*Material supplied*
◆ ◆ ◆ ◆ ◆

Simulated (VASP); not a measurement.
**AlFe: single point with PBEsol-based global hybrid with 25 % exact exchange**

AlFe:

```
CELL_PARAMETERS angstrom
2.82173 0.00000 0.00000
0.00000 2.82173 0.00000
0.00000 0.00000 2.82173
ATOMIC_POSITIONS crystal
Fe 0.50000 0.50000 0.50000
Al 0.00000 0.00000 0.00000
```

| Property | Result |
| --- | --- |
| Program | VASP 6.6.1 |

◆ ◆ ◆ ◆ ◆

*Assignment*
What you write must match the records above line for line.

*Response box*
Simulated (VASP); not a measurement.
**AlFe: single point with PBEsol-based global hybrid with 25 % exact exchange**

AlFe:

```
CELL_PARAMETERS angstrom
2.82173 0.00000 0.00000
0.00000 2.82173 0.00000
0.00000 0.00000 2.82173
ATOMIC_POSITIONS crystal
Fe 0.50000 0.50000 0.50000
Al 0.00000 0.00000 0.00000
```

| Property | Result |
| --- | --- |
| Program | VASP 6.6.1 |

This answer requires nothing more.